**Work instruction:** Every record must be copied exactly, from first line to last.

***
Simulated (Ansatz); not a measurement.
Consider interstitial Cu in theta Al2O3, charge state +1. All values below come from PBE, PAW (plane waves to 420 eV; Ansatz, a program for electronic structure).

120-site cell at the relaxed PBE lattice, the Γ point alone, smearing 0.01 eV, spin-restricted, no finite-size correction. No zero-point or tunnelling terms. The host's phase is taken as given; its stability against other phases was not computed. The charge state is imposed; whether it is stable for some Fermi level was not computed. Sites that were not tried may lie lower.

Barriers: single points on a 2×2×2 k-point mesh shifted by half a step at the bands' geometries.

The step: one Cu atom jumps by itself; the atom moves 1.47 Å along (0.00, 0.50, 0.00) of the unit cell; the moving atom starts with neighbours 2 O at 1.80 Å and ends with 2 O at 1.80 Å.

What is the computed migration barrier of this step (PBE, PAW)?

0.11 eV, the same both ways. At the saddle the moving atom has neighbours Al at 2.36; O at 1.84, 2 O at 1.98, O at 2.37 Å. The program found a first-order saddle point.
***

**Your solution:**
Simulated (Ansatz); not a measurement.
Consider interstitial Cu in theta Al2O3, charge state +1. All values below come from PBE, PAW (plane waves to 420 eV; Ansatz, a program for electronic structure).

120-site cell at the relaxed PBE lattice, the Γ point alone, smearing 0.01 eV, spin-restricted, no finite-size correction. No zero-point or tunnelling terms. The host's phase is taken as given; its stability against other phases was not computed. The charge state is imposed; whether it is stable for some Fermi level was not computed. Sites that were not tried may lie lower.

Barriers: single points on a 2×2×2 k-point mesh shifted by half a step at the bands' geometries.

The step: one Cu atom jumps by itself; the atom moves 1.47 Å along (0.00, 0.50, 0.00) of the unit cell; the moving atom starts with neighbours 2 O at 1.80 Å and ends with 2 O at 1.80 Å.

What is the computed migration barrier of this step (PBE, PAW)?

0.11 eV, the same both ways. At the saddle the moving atom has neighbours Al at 2.36; O at 1.84, 2 O at 1.98, O at 2.37 Å. The program found a first-order saddle point.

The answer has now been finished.